# Requirement
Each record below is to be restated word for word.

# Records supplied
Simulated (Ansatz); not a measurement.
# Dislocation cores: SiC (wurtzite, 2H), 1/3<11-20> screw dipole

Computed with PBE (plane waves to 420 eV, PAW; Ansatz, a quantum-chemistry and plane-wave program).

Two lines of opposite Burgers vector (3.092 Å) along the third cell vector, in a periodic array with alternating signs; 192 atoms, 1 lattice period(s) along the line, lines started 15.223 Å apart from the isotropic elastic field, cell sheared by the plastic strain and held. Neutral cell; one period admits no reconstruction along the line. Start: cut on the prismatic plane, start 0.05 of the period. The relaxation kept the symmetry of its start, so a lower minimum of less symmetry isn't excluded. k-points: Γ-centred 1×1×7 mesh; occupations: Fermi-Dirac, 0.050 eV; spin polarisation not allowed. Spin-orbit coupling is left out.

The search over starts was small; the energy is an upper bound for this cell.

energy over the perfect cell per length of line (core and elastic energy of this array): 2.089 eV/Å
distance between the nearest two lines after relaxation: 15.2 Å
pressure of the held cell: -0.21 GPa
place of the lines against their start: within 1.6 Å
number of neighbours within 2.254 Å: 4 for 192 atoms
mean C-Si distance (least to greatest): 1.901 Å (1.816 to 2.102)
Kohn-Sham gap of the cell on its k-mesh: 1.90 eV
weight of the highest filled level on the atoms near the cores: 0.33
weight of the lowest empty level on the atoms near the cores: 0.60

# Your solution
Simulated (Ansatz); not a measurement.
# Dislocation cores: SiC (wurtzite, 2H), 1/3<11-20> screw dipole

Computed with PBE (plane waves to 420 eV, PAW; Ansatz, a quantum-chemistry and plane-wave program).

Two lines of opposite Burgers vector (3.092 Å) along the third cell vector, in a periodic array with alternating signs; 192 atoms, 1 lattice period(s) along the line, lines started 15.223 Å apart from the isotropic elastic field, cell sheared by the plastic strain and held. Neutral cell; one period admits no reconstruction along the line. Start: cut on the prismatic plane, start 0.05 of the period. The relaxation kept the symmetry of its start, so a lower minimum of less symmetry isn't excluded. k-points: Γ-centred 1×1×7 mesh; occupations: Fermi-Dirac, 0.050 eV; spin polarisation not allowed. Spin-orbit coupling is left out.

The search over starts was small; the energy is an upper bound for this cell.

energy over the perfect cell per length of line (core and elastic energy of this array): 2.089 eV/Å
distance between the nearest two lines after relaxation: 15.2 Å
pressure of the held cell: -0.21 GPa
place of the lines against their start: within 1.6 Å
number of neighbours within 2.254 Å: 4 for 192 atoms
mean C-Si distance (least to greatest): 1.901 Å (1.816 to 2.102)
Kohn-Sham gap of the cell on its k-mesh: 1.90 eV
weight of the highest filled level on the atoms near the cores: 0.33
weight of the lowest empty level on the atoms near the cores: 0.60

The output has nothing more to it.